= = =
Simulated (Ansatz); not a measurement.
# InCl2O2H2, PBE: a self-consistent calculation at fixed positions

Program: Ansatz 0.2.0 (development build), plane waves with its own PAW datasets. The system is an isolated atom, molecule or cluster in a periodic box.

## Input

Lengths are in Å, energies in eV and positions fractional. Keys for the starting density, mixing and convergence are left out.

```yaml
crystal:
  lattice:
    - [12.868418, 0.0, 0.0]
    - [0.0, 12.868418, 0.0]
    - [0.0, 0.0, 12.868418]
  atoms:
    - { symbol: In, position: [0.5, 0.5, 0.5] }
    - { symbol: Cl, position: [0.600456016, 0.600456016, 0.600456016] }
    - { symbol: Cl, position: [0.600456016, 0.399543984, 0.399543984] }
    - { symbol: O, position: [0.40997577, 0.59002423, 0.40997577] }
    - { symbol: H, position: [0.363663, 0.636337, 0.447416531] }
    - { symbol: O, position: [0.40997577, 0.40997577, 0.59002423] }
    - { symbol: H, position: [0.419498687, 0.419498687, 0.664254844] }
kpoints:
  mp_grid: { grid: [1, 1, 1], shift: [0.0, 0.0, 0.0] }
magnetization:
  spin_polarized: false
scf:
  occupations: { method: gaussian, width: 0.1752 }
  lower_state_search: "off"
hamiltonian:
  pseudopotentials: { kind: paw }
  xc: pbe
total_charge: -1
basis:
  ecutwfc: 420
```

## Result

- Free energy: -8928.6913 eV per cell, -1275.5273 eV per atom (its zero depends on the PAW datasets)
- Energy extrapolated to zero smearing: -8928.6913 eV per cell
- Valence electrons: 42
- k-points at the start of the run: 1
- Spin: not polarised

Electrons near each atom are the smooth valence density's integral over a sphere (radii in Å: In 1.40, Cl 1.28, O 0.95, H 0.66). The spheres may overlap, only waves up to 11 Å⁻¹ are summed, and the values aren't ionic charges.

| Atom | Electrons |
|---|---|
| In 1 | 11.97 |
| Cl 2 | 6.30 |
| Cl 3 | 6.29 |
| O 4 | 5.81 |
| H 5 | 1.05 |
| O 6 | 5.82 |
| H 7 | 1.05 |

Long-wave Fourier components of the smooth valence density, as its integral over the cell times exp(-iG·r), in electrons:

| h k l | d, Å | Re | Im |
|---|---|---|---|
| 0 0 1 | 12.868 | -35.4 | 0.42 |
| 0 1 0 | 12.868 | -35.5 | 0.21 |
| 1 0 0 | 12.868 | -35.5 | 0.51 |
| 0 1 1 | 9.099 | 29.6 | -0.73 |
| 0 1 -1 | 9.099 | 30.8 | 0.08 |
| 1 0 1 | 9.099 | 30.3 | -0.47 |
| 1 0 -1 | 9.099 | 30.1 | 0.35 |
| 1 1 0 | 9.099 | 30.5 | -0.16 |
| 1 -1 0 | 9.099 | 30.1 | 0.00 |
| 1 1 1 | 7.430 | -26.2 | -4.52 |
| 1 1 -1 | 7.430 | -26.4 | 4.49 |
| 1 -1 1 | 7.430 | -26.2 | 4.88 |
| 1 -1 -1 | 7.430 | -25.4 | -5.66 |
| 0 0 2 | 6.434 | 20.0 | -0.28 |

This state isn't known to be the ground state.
= = =

## Work request
Extract the lines of the preceding material that run from the line with "- Energy extrapolated" through the line with "H 7 | 1.05 |", inclusive, reproducing them exactly and adding nothing.

## Response area
- Energy extrapolated to zero smearing: -8928.6913 eV per cell
- Valence electrons: 42
- k-points at the start of the run: 1
- Spin: not polarised

Electrons near each atom are the smooth valence density's integral over a sphere (radii in Å: In 1.40, Cl 1.28, O 0.95, H 0.66). The spheres may overlap, only waves up to 11 Å⁻¹ are summed, and the values aren't ionic charges.

| Atom | Electrons |
|---|---|
| In 1 | 11.97 |
| Cl 2 | 6.30 |
| Cl 3 | 6.29 |
| O 4 | 5.81 |
| H 5 | 1.05 |
| O 6 | 5.82 |
| H 7 | 1.05 |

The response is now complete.